▸ **Work task**
Extract, unchanged, every line from the top of the material below through the line with "Computed with PBE, PseudoDojo", and no more.

# # # # # # #

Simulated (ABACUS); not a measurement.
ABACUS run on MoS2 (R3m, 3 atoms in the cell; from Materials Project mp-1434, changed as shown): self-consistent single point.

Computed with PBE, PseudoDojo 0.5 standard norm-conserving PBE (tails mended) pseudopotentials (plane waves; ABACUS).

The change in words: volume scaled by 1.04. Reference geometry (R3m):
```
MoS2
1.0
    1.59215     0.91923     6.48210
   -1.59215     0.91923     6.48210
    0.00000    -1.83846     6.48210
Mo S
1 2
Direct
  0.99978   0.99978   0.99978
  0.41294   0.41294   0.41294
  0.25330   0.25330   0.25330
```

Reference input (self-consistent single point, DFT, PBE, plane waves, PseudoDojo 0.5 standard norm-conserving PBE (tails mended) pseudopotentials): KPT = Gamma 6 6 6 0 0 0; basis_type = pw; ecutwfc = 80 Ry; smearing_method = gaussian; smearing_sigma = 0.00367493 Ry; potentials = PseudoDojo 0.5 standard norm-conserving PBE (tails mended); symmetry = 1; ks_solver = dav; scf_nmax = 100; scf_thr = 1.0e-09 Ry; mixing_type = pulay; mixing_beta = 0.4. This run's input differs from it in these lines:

# # # # # # #

▸ **Response box**
Simulated (ABACUS); not a measurement.
ABACUS run on MoS2 (R3m, 3 atoms in the cell; from Materials Project mp-1434, changed as shown): self-consistent single point.

Computed with PBE, PseudoDojo 0.5 standard norm-conserving PBE (tails mended) pseudopotentials (plane waves; ABACUS).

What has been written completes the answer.